_Entries provided:_
= Beginning of Section =

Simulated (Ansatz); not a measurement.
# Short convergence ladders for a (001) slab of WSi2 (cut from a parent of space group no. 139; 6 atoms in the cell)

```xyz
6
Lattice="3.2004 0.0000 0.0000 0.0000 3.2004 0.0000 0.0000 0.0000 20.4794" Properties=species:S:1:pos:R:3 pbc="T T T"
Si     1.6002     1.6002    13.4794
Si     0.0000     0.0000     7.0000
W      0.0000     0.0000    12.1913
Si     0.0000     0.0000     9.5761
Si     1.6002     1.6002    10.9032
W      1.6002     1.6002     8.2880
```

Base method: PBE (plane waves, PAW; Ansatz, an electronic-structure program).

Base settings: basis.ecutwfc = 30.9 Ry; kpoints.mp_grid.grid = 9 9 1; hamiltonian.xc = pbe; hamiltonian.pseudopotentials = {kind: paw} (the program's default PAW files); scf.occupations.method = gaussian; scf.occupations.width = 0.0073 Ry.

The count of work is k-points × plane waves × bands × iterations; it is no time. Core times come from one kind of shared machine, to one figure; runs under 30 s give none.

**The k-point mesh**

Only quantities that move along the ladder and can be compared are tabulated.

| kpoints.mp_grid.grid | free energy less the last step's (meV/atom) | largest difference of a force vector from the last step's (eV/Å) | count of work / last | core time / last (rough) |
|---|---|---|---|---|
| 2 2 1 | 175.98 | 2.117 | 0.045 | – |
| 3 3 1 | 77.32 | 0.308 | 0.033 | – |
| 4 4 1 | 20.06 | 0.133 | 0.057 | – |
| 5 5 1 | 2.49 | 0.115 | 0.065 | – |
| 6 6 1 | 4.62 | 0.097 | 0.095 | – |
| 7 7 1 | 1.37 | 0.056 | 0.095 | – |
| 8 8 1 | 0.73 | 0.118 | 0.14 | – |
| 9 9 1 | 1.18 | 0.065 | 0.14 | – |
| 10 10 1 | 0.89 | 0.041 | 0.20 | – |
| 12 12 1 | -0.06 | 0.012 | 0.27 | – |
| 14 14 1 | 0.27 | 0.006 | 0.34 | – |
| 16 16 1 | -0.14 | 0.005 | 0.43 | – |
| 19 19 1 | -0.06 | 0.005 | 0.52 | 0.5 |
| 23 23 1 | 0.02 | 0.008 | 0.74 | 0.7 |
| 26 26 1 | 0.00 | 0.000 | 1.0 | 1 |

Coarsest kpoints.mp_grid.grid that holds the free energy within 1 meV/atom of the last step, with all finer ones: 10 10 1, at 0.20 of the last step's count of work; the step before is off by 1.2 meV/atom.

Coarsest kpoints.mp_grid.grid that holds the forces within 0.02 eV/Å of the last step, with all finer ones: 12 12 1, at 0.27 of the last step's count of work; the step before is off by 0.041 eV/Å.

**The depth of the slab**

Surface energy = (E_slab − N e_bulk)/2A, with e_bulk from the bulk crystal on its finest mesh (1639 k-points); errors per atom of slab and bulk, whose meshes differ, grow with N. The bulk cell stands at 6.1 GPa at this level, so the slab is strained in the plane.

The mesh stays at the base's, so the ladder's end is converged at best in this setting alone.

= End of Section =

_Assignment:_
Using the data above, restate word for word the lines from its opening line through the line that contains "Base settings: basis.ecutwfc", and no more.

_Reply:_
Simulated (Ansatz); not a measurement.
# Short convergence ladders for a (001) slab of WSi2 (cut from a parent of space group no. 139; 6 atoms in the cell)

```xyz
6
Lattice="3.2004 0.0000 0.0000 0.0000 3.2004 0.0000 0.0000 0.0000 20.4794" Properties=species:S:1:pos:R:3 pbc="T T T"
Si     1.6002     1.6002    13.4794
Si     0.0000     0.0000     7.0000
W      0.0000     0.0000    12.1913
Si     0.0000     0.0000     9.5761
Si     1.6002     1.6002    10.9032
W      1.6002     1.6002     8.2880
```

Base method: PBE (plane waves, PAW; Ansatz, an electronic-structure program).

Base settings: basis.ecutwfc = 30.9 Ry; kpoints.mp_grid.grid = 9 9 1; hamiltonian.xc = pbe; hamiltonian.pseudopotentials = {kind: paw} (the program's default PAW files); scf.occupations.method = gaussian; scf.occupations.width = 0.0073 Ry.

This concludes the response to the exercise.